### [Work order]
In the records below, find the line that contains "[Paths, hosts, dates, memory" and the line that contains "[Logs are printed", then retype exactly those two lines and every line between them.

### [Extracted records]

***

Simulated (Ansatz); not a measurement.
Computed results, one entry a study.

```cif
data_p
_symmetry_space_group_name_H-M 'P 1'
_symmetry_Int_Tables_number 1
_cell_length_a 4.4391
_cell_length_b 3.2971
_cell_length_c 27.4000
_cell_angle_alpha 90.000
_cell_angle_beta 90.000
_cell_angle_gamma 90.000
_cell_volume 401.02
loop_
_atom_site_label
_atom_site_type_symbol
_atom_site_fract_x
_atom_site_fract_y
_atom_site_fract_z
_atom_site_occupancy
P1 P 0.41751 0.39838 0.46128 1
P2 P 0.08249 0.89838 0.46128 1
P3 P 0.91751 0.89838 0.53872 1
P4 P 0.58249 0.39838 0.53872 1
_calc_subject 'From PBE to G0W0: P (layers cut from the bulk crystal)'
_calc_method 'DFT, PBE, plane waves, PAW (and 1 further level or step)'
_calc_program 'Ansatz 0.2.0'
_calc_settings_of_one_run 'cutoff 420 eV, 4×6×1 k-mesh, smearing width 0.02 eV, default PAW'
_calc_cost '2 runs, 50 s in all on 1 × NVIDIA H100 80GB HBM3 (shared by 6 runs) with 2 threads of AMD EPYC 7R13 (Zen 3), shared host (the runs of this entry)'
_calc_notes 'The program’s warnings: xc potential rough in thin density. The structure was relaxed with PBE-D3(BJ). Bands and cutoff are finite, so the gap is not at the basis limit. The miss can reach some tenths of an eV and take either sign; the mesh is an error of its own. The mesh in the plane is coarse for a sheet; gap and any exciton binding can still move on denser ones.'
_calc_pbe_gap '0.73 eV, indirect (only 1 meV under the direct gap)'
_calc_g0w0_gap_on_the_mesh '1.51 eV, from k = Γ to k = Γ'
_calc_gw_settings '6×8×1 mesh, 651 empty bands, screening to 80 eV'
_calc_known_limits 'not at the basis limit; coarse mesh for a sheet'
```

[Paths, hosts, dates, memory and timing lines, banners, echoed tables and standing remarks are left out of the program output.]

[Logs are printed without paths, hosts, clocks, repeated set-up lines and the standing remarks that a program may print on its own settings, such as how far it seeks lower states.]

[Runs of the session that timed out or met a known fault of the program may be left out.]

***

### [Exercise output]
[Paths, hosts, dates, memory and timing lines, banners, echoed tables and standing remarks are left out of the program output.]

[Logs are printed without paths, hosts, clocks, repeated set-up lines and the standing remarks that a program may print on its own settings, such as how far it seeks lower states.]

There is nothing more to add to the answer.